» **Brief**:
Retype, word for word, each line between the lines holding "F 3 | 6.66 |" and "5.90 | 0.00 |", inclusive, and leave the rest of the data alone.

*** Extracted data Section Begins ***

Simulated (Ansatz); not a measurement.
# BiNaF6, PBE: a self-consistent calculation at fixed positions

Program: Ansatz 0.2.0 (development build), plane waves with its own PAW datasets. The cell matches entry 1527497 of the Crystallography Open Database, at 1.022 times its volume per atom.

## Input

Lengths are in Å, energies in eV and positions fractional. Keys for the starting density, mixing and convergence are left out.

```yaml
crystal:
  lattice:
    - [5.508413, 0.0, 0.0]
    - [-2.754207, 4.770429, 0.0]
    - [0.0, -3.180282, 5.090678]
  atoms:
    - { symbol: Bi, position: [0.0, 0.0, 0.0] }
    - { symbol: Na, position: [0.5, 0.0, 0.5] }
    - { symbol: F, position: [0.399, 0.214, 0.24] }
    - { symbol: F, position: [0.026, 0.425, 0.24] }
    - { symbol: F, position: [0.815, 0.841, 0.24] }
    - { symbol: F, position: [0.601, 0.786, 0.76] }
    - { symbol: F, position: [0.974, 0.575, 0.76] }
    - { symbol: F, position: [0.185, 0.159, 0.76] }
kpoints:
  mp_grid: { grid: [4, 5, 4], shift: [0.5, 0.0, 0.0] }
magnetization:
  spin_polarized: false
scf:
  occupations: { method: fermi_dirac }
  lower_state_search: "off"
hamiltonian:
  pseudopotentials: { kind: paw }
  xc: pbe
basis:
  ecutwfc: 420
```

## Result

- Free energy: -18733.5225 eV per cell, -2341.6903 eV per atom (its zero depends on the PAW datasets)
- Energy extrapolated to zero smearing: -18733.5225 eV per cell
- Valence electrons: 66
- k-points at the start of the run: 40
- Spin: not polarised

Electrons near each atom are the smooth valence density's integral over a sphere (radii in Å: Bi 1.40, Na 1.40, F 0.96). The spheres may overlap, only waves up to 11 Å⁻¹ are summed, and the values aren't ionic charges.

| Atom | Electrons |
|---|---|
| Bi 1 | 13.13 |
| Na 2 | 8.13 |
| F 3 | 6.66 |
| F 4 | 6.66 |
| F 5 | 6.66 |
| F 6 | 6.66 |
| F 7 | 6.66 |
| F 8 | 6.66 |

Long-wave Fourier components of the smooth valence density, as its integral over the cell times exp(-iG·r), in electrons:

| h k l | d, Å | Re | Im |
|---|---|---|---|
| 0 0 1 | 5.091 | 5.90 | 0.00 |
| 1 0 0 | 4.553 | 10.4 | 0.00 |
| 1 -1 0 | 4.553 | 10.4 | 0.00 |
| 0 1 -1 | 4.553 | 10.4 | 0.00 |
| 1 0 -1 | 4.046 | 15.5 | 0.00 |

*** Extracted data Section Ends ***

» **Your solution**:
| F 3 | 6.66 |
| F 4 | 6.66 |
| F 5 | 6.66 |
| F 6 | 6.66 |
| F 7 | 6.66 |
| F 8 | 6.66 |

Long-wave Fourier components of the smooth valence density, as its integral over the cell times exp(-iG·r), in electrons:

| h k l | d, Å | Re | Im |
|---|---|---|---|
| 0 0 1 | 5.091 | 5.90 | 0.00 |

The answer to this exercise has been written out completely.